_____

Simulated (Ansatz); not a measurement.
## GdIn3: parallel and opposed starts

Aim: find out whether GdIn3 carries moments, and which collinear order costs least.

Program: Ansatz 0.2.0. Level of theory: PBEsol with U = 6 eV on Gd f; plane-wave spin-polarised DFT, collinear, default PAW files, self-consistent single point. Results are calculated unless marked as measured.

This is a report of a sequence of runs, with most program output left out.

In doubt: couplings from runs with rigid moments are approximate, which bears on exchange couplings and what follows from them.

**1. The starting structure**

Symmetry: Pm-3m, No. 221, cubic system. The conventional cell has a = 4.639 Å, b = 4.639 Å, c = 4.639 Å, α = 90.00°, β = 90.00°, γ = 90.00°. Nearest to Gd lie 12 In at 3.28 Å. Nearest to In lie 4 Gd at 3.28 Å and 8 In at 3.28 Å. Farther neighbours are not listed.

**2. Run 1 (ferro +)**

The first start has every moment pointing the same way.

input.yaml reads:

_____

● Activity
Everything from the first line of the records through the line containing "The first start" is to be set down exactly, while later lines are left out.

● Written response
Simulated (Ansatz); not a measurement.
## GdIn3: parallel and opposed starts

Aim: find out whether GdIn3 carries moments, and which collinear order costs least.

Program: Ansatz 0.2.0. Level of theory: PBEsol with U = 6 eV on Gd f; plane-wave spin-polarised DFT, collinear, default PAW files, self-consistent single point. Results are calculated unless marked as measured.

This is a report of a sequence of runs, with most program output left out.

In doubt: couplings from runs with rigid moments are approximate, which bears on exchange couplings and what follows from them.

**1. The starting structure**

Symmetry: Pm-3m, No. 221, cubic system. The conventional cell has a = 4.639 Å, b = 4.639 Å, c = 4.639 Å, α = 90.00°, β = 90.00°, γ = 90.00°. Nearest to Gd lie 12 In at 3.28 Å. Nearest to In lie 4 Gd at 3.28 Å and 8 In at 3.28 Å. Farther neighbours are not listed.

**2. Run 1 (ferro +)**

The first start has every moment pointing the same way.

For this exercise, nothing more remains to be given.